_Dataset entries_
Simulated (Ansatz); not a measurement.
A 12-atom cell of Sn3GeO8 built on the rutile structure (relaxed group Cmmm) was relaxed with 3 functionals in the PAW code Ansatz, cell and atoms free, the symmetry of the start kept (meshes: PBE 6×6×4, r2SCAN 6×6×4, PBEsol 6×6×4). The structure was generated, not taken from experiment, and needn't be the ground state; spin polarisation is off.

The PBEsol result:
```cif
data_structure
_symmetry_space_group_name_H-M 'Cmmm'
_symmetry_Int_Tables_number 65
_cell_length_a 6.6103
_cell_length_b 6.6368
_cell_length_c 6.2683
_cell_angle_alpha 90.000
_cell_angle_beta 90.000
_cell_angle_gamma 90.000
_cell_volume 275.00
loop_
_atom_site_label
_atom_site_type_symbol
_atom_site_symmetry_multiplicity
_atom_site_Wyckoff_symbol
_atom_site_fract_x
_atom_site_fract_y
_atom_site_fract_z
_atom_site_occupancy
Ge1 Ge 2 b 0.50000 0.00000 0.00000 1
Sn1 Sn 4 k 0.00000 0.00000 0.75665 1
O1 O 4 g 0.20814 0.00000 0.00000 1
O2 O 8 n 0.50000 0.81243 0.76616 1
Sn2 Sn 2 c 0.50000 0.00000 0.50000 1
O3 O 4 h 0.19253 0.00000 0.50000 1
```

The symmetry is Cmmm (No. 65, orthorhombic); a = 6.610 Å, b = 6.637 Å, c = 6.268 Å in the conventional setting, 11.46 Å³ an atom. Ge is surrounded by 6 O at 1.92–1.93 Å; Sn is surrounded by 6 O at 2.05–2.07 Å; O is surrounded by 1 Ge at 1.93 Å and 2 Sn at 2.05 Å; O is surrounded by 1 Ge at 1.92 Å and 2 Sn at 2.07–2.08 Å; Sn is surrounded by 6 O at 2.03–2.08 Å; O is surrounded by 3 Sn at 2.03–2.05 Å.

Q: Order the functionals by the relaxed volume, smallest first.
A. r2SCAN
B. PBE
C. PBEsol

_Exercise_
Beginning with the very first line of the material above, give each line again exactly, ending with the line that contains "A 12-atom cell".

_Written response_
Simulated (Ansatz); not a measurement.
A 12-atom cell of Sn3GeO8 built on the rutile structure (relaxed group Cmmm) was relaxed with 3 functionals in the PAW code Ansatz, cell and atoms free, the symmetry of the start kept (meshes: PBE 6×6×4, r2SCAN 6×6×4, PBEsol 6×6×4). The structure was generated, not taken from experiment, and needn't be the ground state; spin polarisation is off.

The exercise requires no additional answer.